Requirement —
Reproduce word for word the lines between those holding "relative intensity |" and "188.0 | 51.7 |", inclusive, and nothing else from the data below.

-- -- --
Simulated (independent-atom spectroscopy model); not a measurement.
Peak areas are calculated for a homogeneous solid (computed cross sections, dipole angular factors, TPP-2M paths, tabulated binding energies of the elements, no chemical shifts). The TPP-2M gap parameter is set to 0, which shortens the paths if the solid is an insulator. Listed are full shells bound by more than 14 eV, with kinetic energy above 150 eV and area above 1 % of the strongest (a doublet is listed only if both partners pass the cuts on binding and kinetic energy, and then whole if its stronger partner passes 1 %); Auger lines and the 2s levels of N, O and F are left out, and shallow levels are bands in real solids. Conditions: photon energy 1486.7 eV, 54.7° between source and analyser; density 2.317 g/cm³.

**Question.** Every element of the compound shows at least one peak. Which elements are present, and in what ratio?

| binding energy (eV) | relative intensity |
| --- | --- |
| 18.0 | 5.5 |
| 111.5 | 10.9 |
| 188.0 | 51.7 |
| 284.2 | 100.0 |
-- -- --

Exercise output —
| binding energy (eV) | relative intensity |
| --- | --- |
| 18.0 | 5.5 |
| 111.5 | 10.9 |
| 188.0 | 51.7 |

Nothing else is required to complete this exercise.